■ WORK TASK:
Reprint the whole of the data exactly.

--

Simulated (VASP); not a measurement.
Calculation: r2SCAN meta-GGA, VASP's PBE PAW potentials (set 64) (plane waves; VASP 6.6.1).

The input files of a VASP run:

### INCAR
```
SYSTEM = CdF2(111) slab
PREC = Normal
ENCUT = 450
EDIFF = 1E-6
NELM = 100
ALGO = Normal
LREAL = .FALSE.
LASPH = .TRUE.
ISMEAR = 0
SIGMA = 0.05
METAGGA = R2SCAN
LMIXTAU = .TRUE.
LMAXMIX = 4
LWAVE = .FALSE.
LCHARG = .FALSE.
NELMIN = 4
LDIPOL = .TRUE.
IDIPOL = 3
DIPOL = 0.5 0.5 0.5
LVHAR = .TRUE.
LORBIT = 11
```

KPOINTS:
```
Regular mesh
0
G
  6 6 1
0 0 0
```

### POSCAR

--

■ ANSWER SECTION:
Simulated (VASP); not a measurement.
Calculation: r2SCAN meta-GGA, VASP's PBE PAW potentials (set 64) (plane waves; VASP 6.6.1).

The input files of a VASP run:

### INCAR
```
SYSTEM = CdF2(111) slab
PREC = Normal
ENCUT = 450
EDIFF = 1E-6
NELM = 100
ALGO = Normal
LREAL = .FALSE.
LASPH = .TRUE.
ISMEAR = 0
SIGMA = 0.05
METAGGA = R2SCAN
LMIXTAU = .TRUE.
LMAXMIX = 4
LWAVE = .FALSE.
LCHARG = .FALSE.
NELMIN = 4
LDIPOL = .TRUE.
IDIPOL = 3
DIPOL = 0.5 0.5 0.5
LVHAR = .TRUE.
LORBIT = 11
```

KPOINTS:
```
Regular mesh
0
G
  6 6 1
0 0 0
```

### POSCAR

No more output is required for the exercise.